────────────────────
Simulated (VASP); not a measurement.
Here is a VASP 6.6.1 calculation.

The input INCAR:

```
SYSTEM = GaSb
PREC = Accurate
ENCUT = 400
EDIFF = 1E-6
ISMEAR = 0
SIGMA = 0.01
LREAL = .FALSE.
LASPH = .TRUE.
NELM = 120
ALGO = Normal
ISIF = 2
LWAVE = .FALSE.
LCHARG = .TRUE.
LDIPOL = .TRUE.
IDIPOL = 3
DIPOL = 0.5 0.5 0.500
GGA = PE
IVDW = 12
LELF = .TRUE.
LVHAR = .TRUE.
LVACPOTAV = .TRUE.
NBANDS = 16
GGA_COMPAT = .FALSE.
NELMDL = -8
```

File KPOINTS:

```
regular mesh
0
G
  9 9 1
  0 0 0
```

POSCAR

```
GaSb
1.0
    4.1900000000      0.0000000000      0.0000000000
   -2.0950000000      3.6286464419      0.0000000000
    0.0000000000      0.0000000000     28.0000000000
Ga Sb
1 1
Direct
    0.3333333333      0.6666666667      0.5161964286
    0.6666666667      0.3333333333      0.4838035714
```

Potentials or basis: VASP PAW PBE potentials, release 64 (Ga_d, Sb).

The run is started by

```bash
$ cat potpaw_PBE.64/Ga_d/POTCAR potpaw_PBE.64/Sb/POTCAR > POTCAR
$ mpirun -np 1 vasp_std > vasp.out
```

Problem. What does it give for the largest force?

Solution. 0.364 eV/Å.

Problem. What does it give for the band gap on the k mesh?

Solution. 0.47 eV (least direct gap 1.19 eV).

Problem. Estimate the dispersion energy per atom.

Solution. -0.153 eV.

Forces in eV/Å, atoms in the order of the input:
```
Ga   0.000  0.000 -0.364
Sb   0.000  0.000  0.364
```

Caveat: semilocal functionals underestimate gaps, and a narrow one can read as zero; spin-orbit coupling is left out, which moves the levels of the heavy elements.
────────────────────

§ REQUIRED ACTION: Verbatim output is expected for the lines from the start of the data to the line in which "Solution. 0.47 eV (least direct gap 1.19 eV)." appears, both included.

§ WRITTEN RESPONSE:
Simulated (VASP); not a measurement.
Here is a VASP 6.6.1 calculation.

The input INCAR:

```
SYSTEM = GaSb
PREC = Accurate
ENCUT = 400
EDIFF = 1E-6
ISMEAR = 0
SIGMA = 0.01
LREAL = .FALSE.
LASPH = .TRUE.
NELM = 120
ALGO = Normal
ISIF = 2
LWAVE = .FALSE.
LCHARG = .TRUE.
LDIPOL = .TRUE.
IDIPOL = 3
DIPOL = 0.5 0.5 0.500
GGA = PE
IVDW = 12
LELF = .TRUE.
LVHAR = .TRUE.
LVACPOTAV = .TRUE.
NBANDS = 16
GGA_COMPAT = .FALSE.
NELMDL = -8
```

File KPOINTS:

```
regular mesh
0
G
  9 9 1
  0 0 0
```

POSCAR

```
GaSb
1.0
    4.1900000000      0.0000000000      0.0000000000
   -2.0950000000      3.6286464419      0.0000000000
    0.0000000000      0.0000000000     28.0000000000
Ga Sb
1 1
Direct
    0.3333333333      0.6666666667      0.5161964286
    0.6666666667      0.3333333333      0.4838035714
```

Potentials or basis: VASP PAW PBE potentials, release 64 (Ga_d, Sb).

The run is started by

```bash
$ cat potpaw_PBE.64/Ga_d/POTCAR potpaw_PBE.64/Sb/POTCAR > POTCAR
$ mpirun -np 1 vasp_std > vasp.out
```

Problem. What does it give for the largest force?

Solution. 0.364 eV/Å.

Problem. What does it give for the band gap on the k mesh?

Solution. 0.47 eV (least direct gap 1.19 eV).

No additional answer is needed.